> [Work item]:
Write out all the data below exactly.

START Available data
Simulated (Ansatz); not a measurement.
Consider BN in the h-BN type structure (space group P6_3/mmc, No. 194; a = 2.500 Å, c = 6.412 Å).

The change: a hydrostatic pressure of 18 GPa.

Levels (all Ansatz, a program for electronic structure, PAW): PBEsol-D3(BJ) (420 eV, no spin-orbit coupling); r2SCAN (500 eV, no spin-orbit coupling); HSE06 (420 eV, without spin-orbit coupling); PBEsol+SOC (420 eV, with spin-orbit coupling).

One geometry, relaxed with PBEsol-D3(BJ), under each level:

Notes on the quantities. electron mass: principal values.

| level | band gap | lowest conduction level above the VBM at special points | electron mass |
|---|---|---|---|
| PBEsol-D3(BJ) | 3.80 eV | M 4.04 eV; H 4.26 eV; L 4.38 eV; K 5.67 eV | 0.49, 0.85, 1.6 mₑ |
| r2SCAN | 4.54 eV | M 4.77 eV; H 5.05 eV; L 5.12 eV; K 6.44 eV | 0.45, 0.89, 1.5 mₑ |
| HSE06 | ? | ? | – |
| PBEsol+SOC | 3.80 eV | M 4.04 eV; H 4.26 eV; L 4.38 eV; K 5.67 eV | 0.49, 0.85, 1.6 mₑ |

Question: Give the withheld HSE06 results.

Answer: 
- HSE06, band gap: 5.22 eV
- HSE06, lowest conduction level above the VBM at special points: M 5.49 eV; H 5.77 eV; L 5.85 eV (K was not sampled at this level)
END Available data

> [Written answer]:
Simulated (Ansatz); not a measurement.
Consider BN in the h-BN type structure (space group P6_3/mmc, No. 194; a = 2.500 Å, c = 6.412 Å).

The change: a hydrostatic pressure of 18 GPa.

Levels (all Ansatz, a program for electronic structure, PAW): PBEsol-D3(BJ) (420 eV, no spin-orbit coupling); r2SCAN (500 eV, no spin-orbit coupling); HSE06 (420 eV, without spin-orbit coupling); PBEsol+SOC (420 eV, with spin-orbit coupling).

One geometry, relaxed with PBEsol-D3(BJ), under each level:

Notes on the quantities. electron mass: principal values.

| level | band gap | lowest conduction level above the VBM at special points | electron mass |
|---|---|---|---|
| PBEsol-D3(BJ) | 3.80 eV | M 4.04 eV; H 4.26 eV; L 4.38 eV; K 5.67 eV | 0.49, 0.85, 1.6 mₑ |
| r2SCAN | 4.54 eV | M 4.77 eV; H 5.05 eV; L 5.12 eV; K 6.44 eV | 0.45, 0.89, 1.5 mₑ |
| HSE06 | ? | ? | – |
| PBEsol+SOC | 3.80 eV | M 4.04 eV; H 4.26 eV; L 4.38 eV; K 5.67 eV | 0.49, 0.85, 1.6 mₑ |

Question: Give the withheld HSE06 results.

Answer: 
- HSE06, band gap: 5.22 eV
- HSE06, lowest conduction level above the VBM at special points: M 5.49 eV; H 5.77 eV; L 5.85 eV (K was not sampled at this level)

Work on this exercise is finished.